** The data follows **
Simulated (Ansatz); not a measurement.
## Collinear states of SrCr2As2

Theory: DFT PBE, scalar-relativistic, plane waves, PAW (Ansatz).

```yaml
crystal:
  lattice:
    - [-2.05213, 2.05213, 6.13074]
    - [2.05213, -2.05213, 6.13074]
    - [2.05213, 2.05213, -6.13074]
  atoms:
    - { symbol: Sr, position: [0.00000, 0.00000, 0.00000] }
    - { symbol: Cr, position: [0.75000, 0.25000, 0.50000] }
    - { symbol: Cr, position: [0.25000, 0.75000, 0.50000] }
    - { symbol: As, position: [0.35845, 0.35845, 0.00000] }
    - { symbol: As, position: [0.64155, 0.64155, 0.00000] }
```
** End of The data **

◆ **Requirement**
Retype the material above in full, exactly.

◆ **Solution**
Simulated (Ansatz); not a measurement.
## Collinear states of SrCr2As2

Theory: DFT PBE, scalar-relativistic, plane waves, PAW (Ansatz).

```yaml
crystal:
  lattice:
    - [-2.05213, 2.05213, 6.13074]
    - [2.05213, -2.05213, 6.13074]
    - [2.05213, 2.05213, -6.13074]
  atoms:
    - { symbol: Sr, position: [0.00000, 0.00000, 0.00000] }
    - { symbol: Cr, position: [0.75000, 0.25000, 0.50000] }
    - { symbol: Cr, position: [0.25000, 0.75000, 0.50000] }
    - { symbol: As, position: [0.35845, 0.35845, 0.00000] }
    - { symbol: As, position: [0.64155, 0.64155, 0.00000] }
```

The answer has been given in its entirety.